** Action item **
From the first line of the records through the line containing "Task: What gradients", retype every line exactly and nothing else.

>>>
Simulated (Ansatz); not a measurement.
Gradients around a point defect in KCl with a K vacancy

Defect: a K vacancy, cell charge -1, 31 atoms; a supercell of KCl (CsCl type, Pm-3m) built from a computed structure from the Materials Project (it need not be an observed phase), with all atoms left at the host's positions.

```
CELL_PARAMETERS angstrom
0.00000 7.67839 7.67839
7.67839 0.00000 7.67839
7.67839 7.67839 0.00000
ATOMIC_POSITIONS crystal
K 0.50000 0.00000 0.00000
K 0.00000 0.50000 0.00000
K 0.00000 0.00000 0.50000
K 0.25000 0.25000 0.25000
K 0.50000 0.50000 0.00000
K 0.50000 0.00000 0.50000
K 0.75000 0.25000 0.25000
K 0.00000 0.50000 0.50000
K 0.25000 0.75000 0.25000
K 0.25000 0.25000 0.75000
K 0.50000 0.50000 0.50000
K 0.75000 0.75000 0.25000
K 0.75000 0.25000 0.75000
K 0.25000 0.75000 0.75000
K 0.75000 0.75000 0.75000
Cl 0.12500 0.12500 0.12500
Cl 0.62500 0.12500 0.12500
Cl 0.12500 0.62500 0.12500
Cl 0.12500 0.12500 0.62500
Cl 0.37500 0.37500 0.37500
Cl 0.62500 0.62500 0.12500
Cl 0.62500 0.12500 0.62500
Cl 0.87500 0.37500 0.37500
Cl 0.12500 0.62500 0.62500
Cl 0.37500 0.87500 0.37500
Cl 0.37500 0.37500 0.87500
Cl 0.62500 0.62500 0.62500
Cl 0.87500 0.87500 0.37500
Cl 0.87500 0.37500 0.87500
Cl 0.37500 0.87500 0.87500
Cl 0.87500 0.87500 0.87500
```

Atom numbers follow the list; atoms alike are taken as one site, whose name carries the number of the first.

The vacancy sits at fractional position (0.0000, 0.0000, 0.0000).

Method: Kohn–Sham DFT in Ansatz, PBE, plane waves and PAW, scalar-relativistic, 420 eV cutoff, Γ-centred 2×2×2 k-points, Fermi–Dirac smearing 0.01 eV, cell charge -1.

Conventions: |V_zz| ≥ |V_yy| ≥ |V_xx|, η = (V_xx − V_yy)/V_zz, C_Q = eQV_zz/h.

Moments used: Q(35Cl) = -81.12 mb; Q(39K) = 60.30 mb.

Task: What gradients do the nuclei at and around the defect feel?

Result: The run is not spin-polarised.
<<<

** Exercise answer **
Simulated (Ansatz); not a measurement.
Gradients around a point defect in KCl with a K vacancy

Defect: a K vacancy, cell charge -1, 31 atoms; a supercell of KCl (CsCl type, Pm-3m) built from a computed structure from the Materials Project (it need not be an observed phase), with all atoms left at the host's positions.

```
CELL_PARAMETERS angstrom
0.00000 7.67839 7.67839
7.67839 0.00000 7.67839
7.67839 7.67839 0.00000
ATOMIC_POSITIONS crystal
K 0.50000 0.00000 0.00000
K 0.00000 0.50000 0.00000
K 0.00000 0.00000 0.50000
K 0.25000 0.25000 0.25000
K 0.50000 0.50000 0.00000
K 0.50000 0.00000 0.50000
K 0.75000 0.25000 0.25000
K 0.00000 0.50000 0.50000
K 0.25000 0.75000 0.25000
K 0.25000 0.25000 0.75000
K 0.50000 0.50000 0.50000
K 0.75000 0.75000 0.25000
K 0.75000 0.25000 0.75000
K 0.25000 0.75000 0.75000
K 0.75000 0.75000 0.75000
Cl 0.12500 0.12500 0.12500
Cl 0.62500 0.12500 0.12500
Cl 0.12500 0.62500 0.12500
Cl 0.12500 0.12500 0.62500
Cl 0.37500 0.37500 0.37500
Cl 0.62500 0.62500 0.12500
Cl 0.62500 0.12500 0.62500
Cl 0.87500 0.37500 0.37500
Cl 0.12500 0.62500 0.62500
Cl 0.37500 0.87500 0.37500
Cl 0.37500 0.37500 0.87500
Cl 0.62500 0.62500 0.62500
Cl 0.87500 0.87500 0.37500
Cl 0.87500 0.37500 0.87500
Cl 0.37500 0.87500 0.87500
Cl 0.87500 0.87500 0.87500
```

Atom numbers follow the list; atoms alike are taken as one site, whose name carries the number of the first.

The vacancy sits at fractional position (0.0000, 0.0000, 0.0000).

Method: Kohn–Sham DFT in Ansatz, PBE, plane waves and PAW, scalar-relativistic, 420 eV cutoff, Γ-centred 2×2×2 k-points, Fermi–Dirac smearing 0.01 eV, cell charge -1.

Conventions: |V_zz| ≥ |V_yy| ≥ |V_xx|, η = (V_xx − V_yy)/V_zz, C_Q = eQV_zz/h.

Moments used: Q(35Cl) = -81.12 mb; Q(39K) = 60.30 mb.

Task: What gradients do the nuclei at and around the defect feel?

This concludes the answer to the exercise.